[Exercise] Please return all of the data exactly as written.

[Excerpted data]
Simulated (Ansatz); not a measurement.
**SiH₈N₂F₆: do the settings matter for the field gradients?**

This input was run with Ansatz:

[Answer area]
Simulated (Ansatz); not a measurement.
**SiH₈N₂F₆: do the settings matter for the field gradients?**

This input was run with Ansatz:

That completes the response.